Required action:
Here are some records. Repeat them all exactly.

Listed entries:
--- START ---
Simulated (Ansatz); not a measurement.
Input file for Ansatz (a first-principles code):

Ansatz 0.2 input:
--- END ---

Task output:
Simulated (Ansatz); not a measurement.
Input file for Ansatz (a first-principles code):

Ansatz 0.2 input:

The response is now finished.